Every line from the first in the listing below to the line containing "polarisability | conditions |" is to be repeated exactly, and no line past it.

-=-=-=-=-

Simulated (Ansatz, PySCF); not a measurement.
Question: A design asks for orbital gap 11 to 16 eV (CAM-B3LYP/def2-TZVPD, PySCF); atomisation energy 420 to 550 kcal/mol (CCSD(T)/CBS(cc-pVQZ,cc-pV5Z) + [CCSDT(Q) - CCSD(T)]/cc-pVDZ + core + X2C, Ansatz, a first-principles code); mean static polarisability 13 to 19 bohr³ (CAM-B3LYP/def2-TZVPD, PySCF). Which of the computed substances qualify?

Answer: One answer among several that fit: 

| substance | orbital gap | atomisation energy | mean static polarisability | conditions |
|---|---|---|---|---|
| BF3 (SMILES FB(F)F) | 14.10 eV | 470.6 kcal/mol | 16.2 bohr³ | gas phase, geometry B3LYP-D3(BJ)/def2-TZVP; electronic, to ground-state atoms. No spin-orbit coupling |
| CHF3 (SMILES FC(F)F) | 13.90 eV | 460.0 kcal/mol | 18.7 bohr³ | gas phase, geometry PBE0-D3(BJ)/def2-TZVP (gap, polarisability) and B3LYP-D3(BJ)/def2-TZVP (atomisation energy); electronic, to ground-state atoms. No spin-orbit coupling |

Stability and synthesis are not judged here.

-=-=-=-=-

## EXERCISE SOLUTION
Simulated (Ansatz, PySCF); not a measurement.
Question: A design asks for orbital gap 11 to 16 eV (CAM-B3LYP/def2-TZVPD, PySCF); atomisation energy 420 to 550 kcal/mol (CCSD(T)/CBS(cc-pVQZ,cc-pV5Z) + [CCSDT(Q) - CCSD(T)]/cc-pVDZ + core + X2C, Ansatz, a first-principles code); mean static polarisability 13 to 19 bohr³ (CAM-B3LYP/def2-TZVPD, PySCF). Which of the computed substances qualify?

Answer: One answer among several that fit: 

| substance | orbital gap | atomisation energy | mean static polarisability | conditions |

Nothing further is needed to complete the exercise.